*****

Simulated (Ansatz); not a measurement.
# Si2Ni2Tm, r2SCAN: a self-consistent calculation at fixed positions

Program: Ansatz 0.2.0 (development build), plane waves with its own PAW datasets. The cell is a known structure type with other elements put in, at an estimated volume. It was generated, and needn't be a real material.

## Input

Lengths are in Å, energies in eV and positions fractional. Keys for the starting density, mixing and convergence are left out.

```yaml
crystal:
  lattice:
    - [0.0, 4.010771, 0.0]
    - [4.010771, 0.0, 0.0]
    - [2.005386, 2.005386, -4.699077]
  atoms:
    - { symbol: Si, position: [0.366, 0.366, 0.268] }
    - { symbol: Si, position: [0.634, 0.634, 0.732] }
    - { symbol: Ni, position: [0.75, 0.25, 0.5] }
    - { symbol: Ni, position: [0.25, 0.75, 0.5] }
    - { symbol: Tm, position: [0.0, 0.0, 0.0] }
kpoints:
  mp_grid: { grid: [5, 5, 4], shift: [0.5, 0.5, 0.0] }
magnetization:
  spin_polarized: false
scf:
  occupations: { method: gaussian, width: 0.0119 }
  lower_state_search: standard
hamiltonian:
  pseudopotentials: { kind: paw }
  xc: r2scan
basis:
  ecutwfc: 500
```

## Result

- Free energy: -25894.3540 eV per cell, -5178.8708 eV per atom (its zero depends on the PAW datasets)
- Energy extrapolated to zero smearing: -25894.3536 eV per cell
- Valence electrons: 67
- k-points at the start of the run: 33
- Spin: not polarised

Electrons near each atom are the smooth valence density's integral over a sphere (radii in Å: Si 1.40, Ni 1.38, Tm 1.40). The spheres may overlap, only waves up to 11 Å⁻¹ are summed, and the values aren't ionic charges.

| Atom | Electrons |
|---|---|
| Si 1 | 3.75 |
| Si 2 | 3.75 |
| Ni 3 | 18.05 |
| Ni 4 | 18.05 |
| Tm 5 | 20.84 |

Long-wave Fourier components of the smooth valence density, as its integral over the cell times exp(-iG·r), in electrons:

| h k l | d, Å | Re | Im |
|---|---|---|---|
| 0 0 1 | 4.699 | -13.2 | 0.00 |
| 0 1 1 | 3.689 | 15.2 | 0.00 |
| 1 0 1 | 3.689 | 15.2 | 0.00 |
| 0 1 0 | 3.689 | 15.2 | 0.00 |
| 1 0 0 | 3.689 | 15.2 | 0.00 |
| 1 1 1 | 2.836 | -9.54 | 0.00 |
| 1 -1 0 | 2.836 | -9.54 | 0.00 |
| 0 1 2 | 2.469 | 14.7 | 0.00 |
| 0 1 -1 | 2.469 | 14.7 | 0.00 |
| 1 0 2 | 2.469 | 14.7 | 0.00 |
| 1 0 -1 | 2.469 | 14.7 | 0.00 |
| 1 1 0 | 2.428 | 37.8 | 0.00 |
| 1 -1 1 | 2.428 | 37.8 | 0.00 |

*****

▶ ACTION ITEM: Begin at the top of the listing above and set down each line exactly. Stop after the line that contains "- Free energy: -25894.3540".

▶ EXPECTED ANSWER:
Simulated (Ansatz); not a measurement.
# Si2Ni2Tm, r2SCAN: a self-consistent calculation at fixed positions

Program: Ansatz 0.2.0 (development build), plane waves with its own PAW datasets. The cell is a known structure type with other elements put in, at an estimated volume. It was generated, and needn't be a real material.

## Input

Lengths are in Å, energies in eV and positions fractional. Keys for the starting density, mixing and convergence are left out.

```yaml
crystal:
  lattice:
    - [0.0, 4.010771, 0.0]
    - [4.010771, 0.0, 0.0]
    - [2.005386, 2.005386, -4.699077]
  atoms:
    - { symbol: Si, position: [0.366, 0.366, 0.268] }
    - { symbol: Si, position: [0.634, 0.634, 0.732] }
    - { symbol: Ni, position: [0.75, 0.25, 0.5] }
    - { symbol: Ni, position: [0.25, 0.75, 0.5] }
    - { symbol: Tm, position: [0.0, 0.0, 0.0] }
kpoints:
  mp_grid: { grid: [5, 5, 4], shift: [0.5, 0.5, 0.0] }
magnetization:
  spin_polarized: false
scf:
  occupations: { method: gaussian, width: 0.0119 }
  lower_state_search: standard
hamiltonian:
  pseudopotentials: { kind: paw }
  xc: r2scan
basis:
  ecutwfc: 500
```

## Result

- Free energy: -25894.3540 eV per cell, -5178.8708 eV per atom (its zero depends on the PAW datasets)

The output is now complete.